+ + + + + + +
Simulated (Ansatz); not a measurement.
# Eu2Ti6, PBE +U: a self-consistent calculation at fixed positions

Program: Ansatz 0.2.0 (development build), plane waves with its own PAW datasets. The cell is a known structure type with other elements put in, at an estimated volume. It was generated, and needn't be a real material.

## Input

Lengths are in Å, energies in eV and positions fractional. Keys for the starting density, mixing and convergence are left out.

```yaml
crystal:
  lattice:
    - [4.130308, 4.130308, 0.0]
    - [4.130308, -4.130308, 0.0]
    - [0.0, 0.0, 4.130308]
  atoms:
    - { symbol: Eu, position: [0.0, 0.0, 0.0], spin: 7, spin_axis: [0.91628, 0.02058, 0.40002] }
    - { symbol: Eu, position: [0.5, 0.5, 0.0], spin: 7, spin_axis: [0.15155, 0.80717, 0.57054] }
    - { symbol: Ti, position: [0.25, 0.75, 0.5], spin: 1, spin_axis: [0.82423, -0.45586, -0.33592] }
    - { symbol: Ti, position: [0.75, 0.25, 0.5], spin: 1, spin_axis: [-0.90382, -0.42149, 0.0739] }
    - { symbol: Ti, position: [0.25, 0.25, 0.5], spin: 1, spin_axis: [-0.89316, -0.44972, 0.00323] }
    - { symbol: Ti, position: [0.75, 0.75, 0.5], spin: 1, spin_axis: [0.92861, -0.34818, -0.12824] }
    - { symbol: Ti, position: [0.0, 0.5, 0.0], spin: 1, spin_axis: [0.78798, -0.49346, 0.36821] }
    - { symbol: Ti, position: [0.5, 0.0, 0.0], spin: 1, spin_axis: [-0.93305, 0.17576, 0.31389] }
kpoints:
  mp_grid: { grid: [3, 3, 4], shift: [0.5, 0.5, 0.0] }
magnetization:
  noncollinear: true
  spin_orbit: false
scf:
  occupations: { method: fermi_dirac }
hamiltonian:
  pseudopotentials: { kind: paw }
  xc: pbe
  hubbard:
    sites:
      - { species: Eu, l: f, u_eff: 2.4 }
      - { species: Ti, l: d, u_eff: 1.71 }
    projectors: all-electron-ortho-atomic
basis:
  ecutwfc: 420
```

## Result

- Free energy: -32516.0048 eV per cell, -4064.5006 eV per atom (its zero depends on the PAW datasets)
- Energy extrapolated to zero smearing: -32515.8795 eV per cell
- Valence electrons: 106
+ + + + + + +

■ Activity:
Send back the lines of the records word for word, from the very first through the line containing "# Eu2Ti6, PBE".

■ Written answer:
Simulated (Ansatz); not a measurement.
# Eu2Ti6, PBE +U: a self-consistent calculation at fixed positions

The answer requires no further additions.